TASK ITEM> Give the lines below again exactly, starting with the line that holds "C. KTaO3, cubic perovskite" and going on through the line that holds "D. TaC, I4_1md (Ta on 4a, C on 4a)".

########
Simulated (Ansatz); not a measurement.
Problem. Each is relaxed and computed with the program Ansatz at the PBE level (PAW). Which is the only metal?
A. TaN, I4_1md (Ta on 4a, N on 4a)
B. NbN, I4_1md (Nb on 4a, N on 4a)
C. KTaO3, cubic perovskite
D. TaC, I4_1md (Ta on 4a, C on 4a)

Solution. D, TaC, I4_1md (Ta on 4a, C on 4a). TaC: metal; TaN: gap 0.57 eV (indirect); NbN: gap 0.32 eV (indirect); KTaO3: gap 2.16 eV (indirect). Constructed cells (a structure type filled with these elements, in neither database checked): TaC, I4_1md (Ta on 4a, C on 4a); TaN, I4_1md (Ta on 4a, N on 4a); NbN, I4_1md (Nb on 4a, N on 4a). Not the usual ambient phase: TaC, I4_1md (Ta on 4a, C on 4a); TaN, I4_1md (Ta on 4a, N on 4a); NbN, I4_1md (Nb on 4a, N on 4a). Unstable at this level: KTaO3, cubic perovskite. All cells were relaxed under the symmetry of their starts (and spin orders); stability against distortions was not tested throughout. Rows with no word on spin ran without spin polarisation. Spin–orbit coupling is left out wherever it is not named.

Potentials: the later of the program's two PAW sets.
########

RESPONSE AREA>
C. KTaO3, cubic perovskite
D. TaC, I4_1md (Ta on 4a, C on 4a)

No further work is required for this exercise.